**Exercise:**
Only the lines from the top of the material through the line containing "### 3. Start 2: no spin polarisation" should be restated, each one exactly.

**Source material:**
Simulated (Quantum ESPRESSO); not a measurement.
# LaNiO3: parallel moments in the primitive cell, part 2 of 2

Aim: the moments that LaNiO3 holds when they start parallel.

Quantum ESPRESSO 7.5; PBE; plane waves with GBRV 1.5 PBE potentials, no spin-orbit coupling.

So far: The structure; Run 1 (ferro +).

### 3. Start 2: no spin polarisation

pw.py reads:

**Result:**
Simulated (Quantum ESPRESSO); not a measurement.
# LaNiO3: parallel moments in the primitive cell, part 2 of 2

Aim: the moments that LaNiO3 holds when they start parallel.

Quantum ESPRESSO 7.5; PBE; plane waves with GBRV 1.5 PBE potentials, no spin-orbit coupling.

So far: The structure; Run 1 (ferro +).

### 3. Start 2: no spin polarisation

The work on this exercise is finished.